*** Extracted information Section Begins ***

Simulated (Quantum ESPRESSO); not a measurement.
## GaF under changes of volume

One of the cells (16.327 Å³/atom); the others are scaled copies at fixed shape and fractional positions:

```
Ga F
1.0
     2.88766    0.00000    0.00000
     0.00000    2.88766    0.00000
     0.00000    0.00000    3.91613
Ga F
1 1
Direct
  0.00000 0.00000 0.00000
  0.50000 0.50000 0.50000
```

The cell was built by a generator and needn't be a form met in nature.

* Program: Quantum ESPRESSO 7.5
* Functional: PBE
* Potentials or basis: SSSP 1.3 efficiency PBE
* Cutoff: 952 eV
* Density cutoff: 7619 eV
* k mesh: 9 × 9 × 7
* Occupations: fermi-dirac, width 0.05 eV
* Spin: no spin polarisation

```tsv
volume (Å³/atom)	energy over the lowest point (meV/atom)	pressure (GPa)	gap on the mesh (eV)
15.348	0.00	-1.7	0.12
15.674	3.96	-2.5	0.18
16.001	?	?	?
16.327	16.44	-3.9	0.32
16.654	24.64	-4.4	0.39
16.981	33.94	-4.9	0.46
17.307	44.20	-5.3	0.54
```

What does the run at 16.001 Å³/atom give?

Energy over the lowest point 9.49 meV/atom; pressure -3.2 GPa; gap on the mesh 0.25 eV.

*** Extracted information Section Ends ***

Requirement >> Reproduce the complete data exactly as presented above.

Written reply >>
Simulated (Quantum ESPRESSO); not a measurement.
## GaF under changes of volume

One of the cells (16.327 Å³/atom); the others are scaled copies at fixed shape and fractional positions:

```
Ga F
1.0
     2.88766    0.00000    0.00000
     0.00000    2.88766    0.00000
     0.00000    0.00000    3.91613
Ga F
1 1
Direct
  0.00000 0.00000 0.00000
  0.50000 0.50000 0.50000
```

The cell was built by a generator and needn't be a form met in nature.

* Program: Quantum ESPRESSO 7.5
* Functional: PBE
* Potentials or basis: SSSP 1.3 efficiency PBE
* Cutoff: 952 eV
* Density cutoff: 7619 eV
* k mesh: 9 × 9 × 7
* Occupations: fermi-dirac, width 0.05 eV
* Spin: no spin polarisation

```tsv
volume (Å³/atom)	energy over the lowest point (meV/atom)	pressure (GPa)	gap on the mesh (eV)
15.348	0.00	-1.7	0.12
15.674	3.96	-2.5	0.18
16.001	?	?	?
16.327	16.44	-3.9	0.32
16.654	24.64	-4.4	0.39
16.981	33.94	-4.9	0.46
17.307	44.20	-5.3	0.54
```

What does the run at 16.001 Å³/atom give?

Energy over the lowest point 9.49 meV/atom; pressure -3.2 GPa; gap on the mesh 0.25 eV.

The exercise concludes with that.